▶ **Work instruction**: An exact transcription of all the entries below is required.

Segment Start: Data under study
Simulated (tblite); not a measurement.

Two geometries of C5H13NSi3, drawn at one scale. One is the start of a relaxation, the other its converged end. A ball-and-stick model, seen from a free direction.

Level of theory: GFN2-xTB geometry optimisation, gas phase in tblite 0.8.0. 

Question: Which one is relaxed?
Segment End: Data under study

▶ **Written answer**:
Simulated (tblite); not a measurement.

Two geometries of C5H13NSi3, drawn at one scale. One is the start of a relaxation, the other its converged end. A ball-and-stick model, seen from a free direction.

Level of theory: GFN2-xTB geometry optimisation, gas phase in tblite 0.8.0. 

Question: Which one is relaxed?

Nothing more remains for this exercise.